Lines to return, exactly: from the line with "U⁸⁺ (Z = 92, 84" to the line with "### Which curve belongs to which orbital?" in the entries below, both included.

BEGIN DATASET EXCERPTS

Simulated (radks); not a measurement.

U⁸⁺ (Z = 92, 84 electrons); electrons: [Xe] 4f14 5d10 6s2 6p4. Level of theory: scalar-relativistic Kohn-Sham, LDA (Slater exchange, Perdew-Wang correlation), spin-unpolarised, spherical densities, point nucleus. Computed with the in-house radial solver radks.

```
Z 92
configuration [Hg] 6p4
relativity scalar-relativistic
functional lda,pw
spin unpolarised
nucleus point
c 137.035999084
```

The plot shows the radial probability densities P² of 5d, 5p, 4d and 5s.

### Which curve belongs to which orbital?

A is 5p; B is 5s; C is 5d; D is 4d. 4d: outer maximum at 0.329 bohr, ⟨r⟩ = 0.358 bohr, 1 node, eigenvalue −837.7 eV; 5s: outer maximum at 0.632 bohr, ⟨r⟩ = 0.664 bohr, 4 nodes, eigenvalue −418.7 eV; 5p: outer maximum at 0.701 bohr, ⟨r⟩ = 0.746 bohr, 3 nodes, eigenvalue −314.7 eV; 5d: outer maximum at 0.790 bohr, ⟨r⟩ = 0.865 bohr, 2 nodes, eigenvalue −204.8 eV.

END DATASET EXCERPTS

_ANSWER BOX:_
U⁸⁺ (Z = 92, 84 electrons); electrons: [Xe] 4f14 5d10 6s2 6p4. Level of theory: scalar-relativistic Kohn-Sham, LDA (Slater exchange, Perdew-Wang correlation), spin-unpolarised, spherical densities, point nucleus. Computed with the in-house radial solver radks.

```
Z 92
configuration [Hg] 6p4
relativity scalar-relativistic
functional lda,pw
spin unpolarised
nucleus point
c 137.035999084
```

The plot shows the radial probability densities P² of 5d, 5p, 4d and 5s.

### Which curve belongs to which orbital?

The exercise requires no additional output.